..........
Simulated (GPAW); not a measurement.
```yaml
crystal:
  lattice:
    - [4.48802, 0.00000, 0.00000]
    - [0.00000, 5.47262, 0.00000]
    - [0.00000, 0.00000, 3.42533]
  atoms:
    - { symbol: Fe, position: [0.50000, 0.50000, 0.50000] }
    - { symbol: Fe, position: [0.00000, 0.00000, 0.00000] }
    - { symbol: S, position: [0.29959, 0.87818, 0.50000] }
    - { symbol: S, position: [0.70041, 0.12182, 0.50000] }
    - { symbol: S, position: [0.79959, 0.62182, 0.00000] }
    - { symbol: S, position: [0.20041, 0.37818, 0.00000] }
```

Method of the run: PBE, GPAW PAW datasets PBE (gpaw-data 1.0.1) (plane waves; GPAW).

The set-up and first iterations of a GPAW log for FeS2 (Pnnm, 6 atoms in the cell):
..........

BRIEF: After locating the line that contains "Method of the", please copy exactly every line from the start of the records through it, and nothing else.

TASK SOLUTION:
Simulated (GPAW); not a measurement.
```yaml
crystal:
  lattice:
    - [4.48802, 0.00000, 0.00000]
    - [0.00000, 5.47262, 0.00000]
    - [0.00000, 0.00000, 3.42533]
  atoms:
    - { symbol: Fe, position: [0.50000, 0.50000, 0.50000] }
    - { symbol: Fe, position: [0.00000, 0.00000, 0.00000] }
    - { symbol: S, position: [0.29959, 0.87818, 0.50000] }
    - { symbol: S, position: [0.70041, 0.12182, 0.50000] }
    - { symbol: S, position: [0.79959, 0.62182, 0.00000] }
    - { symbol: S, position: [0.20041, 0.37818, 0.00000] }
```

Method of the run: PBE, GPAW PAW datasets PBE (gpaw-data 1.0.1) (plane waves; GPAW).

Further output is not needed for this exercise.